═════ Exercise data
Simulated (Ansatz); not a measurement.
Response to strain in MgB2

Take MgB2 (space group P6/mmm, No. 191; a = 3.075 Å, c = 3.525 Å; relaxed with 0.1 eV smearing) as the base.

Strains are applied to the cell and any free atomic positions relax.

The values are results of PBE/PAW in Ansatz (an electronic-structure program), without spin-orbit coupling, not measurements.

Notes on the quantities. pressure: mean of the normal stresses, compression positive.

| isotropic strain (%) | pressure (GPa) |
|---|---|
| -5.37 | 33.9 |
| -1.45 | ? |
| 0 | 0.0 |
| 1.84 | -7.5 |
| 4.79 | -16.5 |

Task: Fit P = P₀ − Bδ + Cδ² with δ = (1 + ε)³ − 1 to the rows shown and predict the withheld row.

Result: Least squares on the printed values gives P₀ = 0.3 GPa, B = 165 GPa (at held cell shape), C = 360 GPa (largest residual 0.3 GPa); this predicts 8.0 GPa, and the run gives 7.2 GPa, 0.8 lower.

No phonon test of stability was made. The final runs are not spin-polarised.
══════════

Without leaving anything out, output all of the data above exactly.

**Response:**
Simulated (Ansatz); not a measurement.
Response to strain in MgB2

Take MgB2 (space group P6/mmm, No. 191; a = 3.075 Å, c = 3.525 Å; relaxed with 0.1 eV smearing) as the base.

Strains are applied to the cell and any free atomic positions relax.

The values are results of PBE/PAW in Ansatz (an electronic-structure program), without spin-orbit coupling, not measurements.

Notes on the quantities. pressure: mean of the normal stresses, compression positive.

| isotropic strain (%) | pressure (GPa) |
|---|---|
| -5.37 | 33.9 |
| -1.45 | ? |
| 0 | 0.0 |
| 1.84 | -7.5 |
| 4.79 | -16.5 |

Task: Fit P = P₀ − Bδ + Cδ² with δ = (1 + ε)³ − 1 to the rows shown and predict the withheld row.

Result: Least squares on the printed values gives P₀ = 0.3 GPa, B = 165 GPa (at held cell shape), C = 360 GPa (largest residual 0.3 GPa); this predicts 8.0 GPa, and the run gives 7.2 GPa, 0.8 lower.

No phonon test of stability was made. The final runs are not spin-polarised.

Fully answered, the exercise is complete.